▶ **Listed entries**:
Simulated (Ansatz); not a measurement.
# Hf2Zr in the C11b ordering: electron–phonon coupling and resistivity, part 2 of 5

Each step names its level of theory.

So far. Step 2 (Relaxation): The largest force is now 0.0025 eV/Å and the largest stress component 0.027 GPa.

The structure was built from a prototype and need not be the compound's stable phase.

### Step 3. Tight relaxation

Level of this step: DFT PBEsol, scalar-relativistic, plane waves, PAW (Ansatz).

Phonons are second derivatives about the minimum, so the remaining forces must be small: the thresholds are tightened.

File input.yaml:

▶ **Work request**: Retype the material above in full, exactly.

▶ **Written response**:
Simulated (Ansatz); not a measurement.
# Hf2Zr in the C11b ordering: electron–phonon coupling and resistivity, part 2 of 5

Each step names its level of theory.

So far. Step 2 (Relaxation): The largest force is now 0.0025 eV/Å and the largest stress component 0.027 GPa.

The structure was built from a prototype and need not be the compound's stable phase.

### Step 3. Tight relaxation

Level of this step: DFT PBEsol, scalar-relativistic, plane waves, PAW (Ansatz).

Phonons are second derivatives about the minimum, so the remaining forces must be small: the thresholds are tightened.

File input.yaml:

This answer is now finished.